# Work task
The entries are given below. Output each one unchanged.

Content starts

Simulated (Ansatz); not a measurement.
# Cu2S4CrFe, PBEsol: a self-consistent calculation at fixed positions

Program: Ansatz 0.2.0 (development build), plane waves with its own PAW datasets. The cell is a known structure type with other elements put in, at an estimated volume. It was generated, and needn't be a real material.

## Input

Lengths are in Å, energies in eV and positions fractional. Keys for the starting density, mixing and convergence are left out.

Content ends

# Problem solution
Simulated (Ansatz); not a measurement.
# Cu2S4CrFe, PBEsol: a self-consistent calculation at fixed positions

Program: Ansatz 0.2.0 (development build), plane waves with its own PAW datasets. The cell is a known structure type with other elements put in, at an estimated volume. It was generated, and needn't be a real material.

## Input

Lengths are in Å, energies in eV and positions fractional. Keys for the starting density, mixing and convergence are left out.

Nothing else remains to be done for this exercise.